========

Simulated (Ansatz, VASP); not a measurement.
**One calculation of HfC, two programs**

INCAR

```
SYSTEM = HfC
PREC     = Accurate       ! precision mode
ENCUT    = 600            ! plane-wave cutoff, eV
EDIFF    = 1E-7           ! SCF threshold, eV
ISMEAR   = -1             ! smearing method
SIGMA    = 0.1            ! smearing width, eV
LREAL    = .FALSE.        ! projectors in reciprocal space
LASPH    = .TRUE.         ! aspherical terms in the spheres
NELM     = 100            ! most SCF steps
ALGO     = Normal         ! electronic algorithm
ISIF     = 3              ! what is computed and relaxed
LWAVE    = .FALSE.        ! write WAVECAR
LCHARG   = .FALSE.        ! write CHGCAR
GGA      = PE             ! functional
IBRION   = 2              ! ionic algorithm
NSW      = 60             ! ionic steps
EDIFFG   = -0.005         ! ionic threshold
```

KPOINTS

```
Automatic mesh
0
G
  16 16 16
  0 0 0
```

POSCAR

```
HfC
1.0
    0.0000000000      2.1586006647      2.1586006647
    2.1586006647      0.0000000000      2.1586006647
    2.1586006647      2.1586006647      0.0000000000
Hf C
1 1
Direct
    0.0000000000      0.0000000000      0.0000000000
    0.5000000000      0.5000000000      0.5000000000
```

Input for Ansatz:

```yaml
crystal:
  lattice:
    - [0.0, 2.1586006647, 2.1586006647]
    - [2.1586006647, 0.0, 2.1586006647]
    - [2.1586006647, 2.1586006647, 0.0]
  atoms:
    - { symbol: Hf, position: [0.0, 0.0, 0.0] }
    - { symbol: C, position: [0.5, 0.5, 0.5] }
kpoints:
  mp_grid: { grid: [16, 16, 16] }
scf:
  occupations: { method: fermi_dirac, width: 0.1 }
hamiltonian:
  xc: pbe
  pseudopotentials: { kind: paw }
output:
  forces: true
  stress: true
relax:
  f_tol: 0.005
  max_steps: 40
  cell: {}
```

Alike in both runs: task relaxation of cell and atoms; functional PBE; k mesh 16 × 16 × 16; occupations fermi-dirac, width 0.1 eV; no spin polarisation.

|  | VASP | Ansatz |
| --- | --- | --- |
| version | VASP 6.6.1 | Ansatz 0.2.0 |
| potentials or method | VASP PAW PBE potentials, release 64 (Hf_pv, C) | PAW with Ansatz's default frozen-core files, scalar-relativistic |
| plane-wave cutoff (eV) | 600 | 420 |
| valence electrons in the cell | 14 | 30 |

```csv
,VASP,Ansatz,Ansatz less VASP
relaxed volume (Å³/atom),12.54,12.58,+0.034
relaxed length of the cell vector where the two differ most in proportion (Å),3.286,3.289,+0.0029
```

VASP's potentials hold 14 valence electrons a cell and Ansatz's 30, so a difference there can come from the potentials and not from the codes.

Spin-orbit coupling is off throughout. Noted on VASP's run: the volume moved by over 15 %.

========

### Work instruction:
From the entries above, write out only the lines starting at the line that holds "cell | 14 | 30 |" and ending at the line that holds "VASP's potentials hold", keeping both and matching them exactly.

### Exercise output:
| valence electrons in the cell | 14 | 30 |

```csv
,VASP,Ansatz,Ansatz less VASP
relaxed volume (Å³/atom),12.54,12.58,+0.034
relaxed length of the cell vector where the two differ most in proportion (Å),3.286,3.289,+0.0029
```

VASP's potentials hold 14 valence electrons a cell and Ansatz's 30, so a difference there can come from the potentials and not from the codes.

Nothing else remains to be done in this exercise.